DATA FOR ANALYSIS Block Start
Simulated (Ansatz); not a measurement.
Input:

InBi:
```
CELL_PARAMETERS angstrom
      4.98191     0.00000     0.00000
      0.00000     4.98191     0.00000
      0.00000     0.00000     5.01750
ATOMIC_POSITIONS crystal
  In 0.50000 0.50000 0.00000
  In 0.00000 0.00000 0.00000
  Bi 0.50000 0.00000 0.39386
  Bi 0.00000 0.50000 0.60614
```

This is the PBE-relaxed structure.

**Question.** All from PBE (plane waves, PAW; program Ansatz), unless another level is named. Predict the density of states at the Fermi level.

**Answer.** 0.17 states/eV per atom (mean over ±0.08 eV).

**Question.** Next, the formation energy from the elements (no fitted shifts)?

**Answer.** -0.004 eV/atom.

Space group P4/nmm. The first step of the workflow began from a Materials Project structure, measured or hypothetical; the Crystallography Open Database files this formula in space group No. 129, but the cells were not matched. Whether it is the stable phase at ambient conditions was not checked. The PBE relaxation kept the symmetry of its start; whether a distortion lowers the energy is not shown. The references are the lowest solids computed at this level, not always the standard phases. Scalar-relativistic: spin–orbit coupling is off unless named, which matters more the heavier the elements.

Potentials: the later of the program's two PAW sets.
DATA FOR ANALYSIS Block End

EXERCISE: From the first line to the last, transcribe the records exactly.

SOLUTION:
Simulated (Ansatz); not a measurement.
Input:

InBi:
```
CELL_PARAMETERS angstrom
      4.98191     0.00000     0.00000
      0.00000     4.98191     0.00000
      0.00000     0.00000     5.01750
ATOMIC_POSITIONS crystal
  In 0.50000 0.50000 0.00000
  In 0.00000 0.00000 0.00000
  Bi 0.50000 0.00000 0.39386
  Bi 0.00000 0.50000 0.60614
```

This is the PBE-relaxed structure.

**Question.** All from PBE (plane waves, PAW; program Ansatz), unless another level is named. Predict the density of states at the Fermi level.

**Answer.** 0.17 states/eV per atom (mean over ±0.08 eV).

**Question.** Next, the formation energy from the elements (no fitted shifts)?

**Answer.** -0.004 eV/atom.

Space group P4/nmm. The first step of the workflow began from a Materials Project structure, measured or hypothetical; the Crystallography Open Database files this formula in space group No. 129, but the cells were not matched. Whether it is the stable phase at ambient conditions was not checked. The PBE relaxation kept the symmetry of its start; whether a distortion lowers the energy is not shown. The references are the lowest solids computed at this level, not always the standard phases. Scalar-relativistic: spin–orbit coupling is off unless named, which matters more the heavier the elements.

Potentials: the later of the program's two PAW sets.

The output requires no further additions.